> Exercise
The entries should be restated word for word.

> Data excerpts
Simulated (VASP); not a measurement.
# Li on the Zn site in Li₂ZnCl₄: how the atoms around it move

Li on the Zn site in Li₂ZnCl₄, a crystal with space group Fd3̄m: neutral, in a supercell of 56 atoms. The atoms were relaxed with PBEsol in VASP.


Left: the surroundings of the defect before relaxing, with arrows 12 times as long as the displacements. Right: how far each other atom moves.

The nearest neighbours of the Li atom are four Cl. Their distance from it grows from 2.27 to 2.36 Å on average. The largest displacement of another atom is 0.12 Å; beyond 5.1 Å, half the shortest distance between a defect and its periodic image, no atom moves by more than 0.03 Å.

> Exercise solution
Simulated (VASP); not a measurement.
# Li on the Zn site in Li₂ZnCl₄: how the atoms around it move

Li on the Zn site in Li₂ZnCl₄, a crystal with space group Fd3̄m: neutral, in a supercell of 56 atoms. The atoms were relaxed with PBEsol in VASP.


Left: the surroundings of the defect before relaxing, with arrows 12 times as long as the displacements. Right: how far each other atom moves.

The nearest neighbours of the Li atom are four Cl. Their distance from it grows from 2.27 to 2.36 Å on average. The largest displacement of another atom is 0.12 Å; beyond 5.1 Å, half the shortest distance between a defect and its periodic image, no atom moves by more than 0.03 Å.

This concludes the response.